- [Assigned task] Every entry, from the first line to the last, should be output exactly.

--- --- ---
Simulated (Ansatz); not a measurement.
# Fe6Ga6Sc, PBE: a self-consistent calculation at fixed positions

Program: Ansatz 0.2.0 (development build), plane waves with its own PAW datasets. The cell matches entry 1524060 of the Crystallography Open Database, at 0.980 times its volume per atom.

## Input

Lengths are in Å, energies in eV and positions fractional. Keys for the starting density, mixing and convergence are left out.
--- --- ---

- [Written reply]
Simulated (Ansatz); not a measurement.
# Fe6Ga6Sc, PBE: a self-consistent calculation at fixed positions

Program: Ansatz 0.2.0 (development build), plane waves with its own PAW datasets. The cell matches entry 1524060 of the Crystallography Open Database, at 0.980 times its volume per atom.

## Input

Lengths are in Å, energies in eV and positions fractional. Keys for the starting density, mixing and convergence are left out.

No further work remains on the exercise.